(Beginning of Information)
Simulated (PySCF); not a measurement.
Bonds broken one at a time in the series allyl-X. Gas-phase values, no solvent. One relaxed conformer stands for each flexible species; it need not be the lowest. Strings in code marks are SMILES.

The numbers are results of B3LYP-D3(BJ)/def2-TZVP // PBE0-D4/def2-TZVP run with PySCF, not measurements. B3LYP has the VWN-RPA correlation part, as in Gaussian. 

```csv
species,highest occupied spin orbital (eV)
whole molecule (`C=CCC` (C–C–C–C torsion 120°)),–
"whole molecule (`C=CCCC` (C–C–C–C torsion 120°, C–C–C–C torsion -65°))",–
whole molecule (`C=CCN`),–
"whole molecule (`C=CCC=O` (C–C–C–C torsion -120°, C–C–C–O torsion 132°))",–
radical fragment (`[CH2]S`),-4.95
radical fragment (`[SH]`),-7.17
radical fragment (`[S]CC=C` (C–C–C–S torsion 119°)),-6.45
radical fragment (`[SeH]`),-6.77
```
(End of Information)

> Activity:
Line by line, retype all the entries exactly as they are shown.

> Solution:
Simulated (PySCF); not a measurement.
Bonds broken one at a time in the series allyl-X. Gas-phase values, no solvent. One relaxed conformer stands for each flexible species; it need not be the lowest. Strings in code marks are SMILES.

The numbers are results of B3LYP-D3(BJ)/def2-TZVP // PBE0-D4/def2-TZVP run with PySCF, not measurements. B3LYP has the VWN-RPA correlation part, as in Gaussian. 

```csv
species,highest occupied spin orbital (eV)
whole molecule (`C=CCC` (C–C–C–C torsion 120°)),–
"whole molecule (`C=CCCC` (C–C–C–C torsion 120°, C–C–C–C torsion -65°))",–
whole molecule (`C=CCN`),–
"whole molecule (`C=CCC=O` (C–C–C–C torsion -120°, C–C–C–O torsion 132°))",–
radical fragment (`[CH2]S`),-4.95
radical fragment (`[SH]`),-7.17
radical fragment (`[S]CC=C` (C–C–C–S torsion 119°)),-6.45
radical fragment (`[SeH]`),-6.77
```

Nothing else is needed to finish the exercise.